* * * * * * * * *

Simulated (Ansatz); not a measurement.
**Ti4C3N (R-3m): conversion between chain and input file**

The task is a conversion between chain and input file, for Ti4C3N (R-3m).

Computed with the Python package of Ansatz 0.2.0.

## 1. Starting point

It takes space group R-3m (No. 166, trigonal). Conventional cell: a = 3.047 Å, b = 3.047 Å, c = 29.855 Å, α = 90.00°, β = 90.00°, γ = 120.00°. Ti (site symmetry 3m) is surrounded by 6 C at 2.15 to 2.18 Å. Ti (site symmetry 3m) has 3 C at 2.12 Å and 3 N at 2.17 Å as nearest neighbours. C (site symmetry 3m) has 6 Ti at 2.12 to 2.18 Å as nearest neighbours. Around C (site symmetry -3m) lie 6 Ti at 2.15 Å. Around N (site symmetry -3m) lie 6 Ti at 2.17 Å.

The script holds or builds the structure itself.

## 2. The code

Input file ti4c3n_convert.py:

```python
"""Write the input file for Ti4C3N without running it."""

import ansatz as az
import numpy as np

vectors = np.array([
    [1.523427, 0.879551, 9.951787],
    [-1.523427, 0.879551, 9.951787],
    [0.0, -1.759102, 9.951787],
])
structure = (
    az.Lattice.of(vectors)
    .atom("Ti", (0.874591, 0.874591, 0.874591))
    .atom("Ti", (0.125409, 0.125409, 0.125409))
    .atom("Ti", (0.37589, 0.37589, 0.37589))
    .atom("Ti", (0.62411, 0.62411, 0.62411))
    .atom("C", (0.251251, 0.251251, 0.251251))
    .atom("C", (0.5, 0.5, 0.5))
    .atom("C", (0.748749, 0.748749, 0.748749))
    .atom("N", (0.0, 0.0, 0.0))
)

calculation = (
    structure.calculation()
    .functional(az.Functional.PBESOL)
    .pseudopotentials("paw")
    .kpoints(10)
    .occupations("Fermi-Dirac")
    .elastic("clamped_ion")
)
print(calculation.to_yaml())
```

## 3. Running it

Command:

* * * * * * * * *

» **Work task**: Produce a word-for-word copy of everything above from the line holding "The task is" down to the line holding "## 3. Running it", with both of those lines kept.

» **Answer box**:
The task is a conversion between chain and input file, for Ti4C3N (R-3m).

Computed with the Python package of Ansatz 0.2.0.

## 1. Starting point

It takes space group R-3m (No. 166, trigonal). Conventional cell: a = 3.047 Å, b = 3.047 Å, c = 29.855 Å, α = 90.00°, β = 90.00°, γ = 120.00°. Ti (site symmetry 3m) is surrounded by 6 C at 2.15 to 2.18 Å. Ti (site symmetry 3m) has 3 C at 2.12 Å and 3 N at 2.17 Å as nearest neighbours. C (site symmetry 3m) has 6 Ti at 2.12 to 2.18 Å as nearest neighbours. Around C (site symmetry -3m) lie 6 Ti at 2.15 Å. Around N (site symmetry -3m) lie 6 Ti at 2.17 Å.

The script holds or builds the structure itself.

## 2. The code

Input file ti4c3n_convert.py:

```python
"""Write the input file for Ti4C3N without running it."""

import ansatz as az
import numpy as np

vectors = np.array([
    [1.523427, 0.879551, 9.951787],
    [-1.523427, 0.879551, 9.951787],
    [0.0, -1.759102, 9.951787],
])
structure = (
    az.Lattice.of(vectors)
    .atom("Ti", (0.874591, 0.874591, 0.874591))
    .atom("Ti", (0.125409, 0.125409, 0.125409))
    .atom("Ti", (0.37589, 0.37589, 0.37589))
    .atom("Ti", (0.62411, 0.62411, 0.62411))
    .atom("C", (0.251251, 0.251251, 0.251251))
    .atom("C", (0.5, 0.5, 0.5))
    .atom("C", (0.748749, 0.748749, 0.748749))
    .atom("N", (0.0, 0.0, 0.0))
)

calculation = (
    structure.calculation()
    .functional(az.Functional.PBESOL)
    .pseudopotentials("paw")
    .kpoints(10)
    .occupations("Fermi-Dirac")
    .elastic("clamped_ion")
)
print(calculation.to_yaml())
```

## 3. Running it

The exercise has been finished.